Reproduce the lines of the listing exactly, beginning at the top, until the line with "Relaxed forms of" has been reproduced too.

▼▼▼

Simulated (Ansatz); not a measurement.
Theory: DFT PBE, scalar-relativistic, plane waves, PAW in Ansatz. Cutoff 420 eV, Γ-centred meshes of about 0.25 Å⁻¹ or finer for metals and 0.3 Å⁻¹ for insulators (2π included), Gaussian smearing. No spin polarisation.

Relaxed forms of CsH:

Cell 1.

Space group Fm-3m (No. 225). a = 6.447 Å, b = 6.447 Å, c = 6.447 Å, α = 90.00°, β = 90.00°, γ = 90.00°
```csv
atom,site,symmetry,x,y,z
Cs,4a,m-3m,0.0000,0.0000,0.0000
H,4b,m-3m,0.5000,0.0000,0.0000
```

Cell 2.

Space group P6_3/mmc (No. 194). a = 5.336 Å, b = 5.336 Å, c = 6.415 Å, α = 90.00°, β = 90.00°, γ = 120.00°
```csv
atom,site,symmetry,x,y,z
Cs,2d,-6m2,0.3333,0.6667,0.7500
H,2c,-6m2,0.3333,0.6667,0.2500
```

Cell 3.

▲▲▲

Written reply:
Simulated (Ansatz); not a measurement.
Theory: DFT PBE, scalar-relativistic, plane waves, PAW in Ansatz. Cutoff 420 eV, Γ-centred meshes of about 0.25 Å⁻¹ or finer for metals and 0.3 Å⁻¹ for insulators (2π included), Gaussian smearing. No spin polarisation.

Relaxed forms of CsH:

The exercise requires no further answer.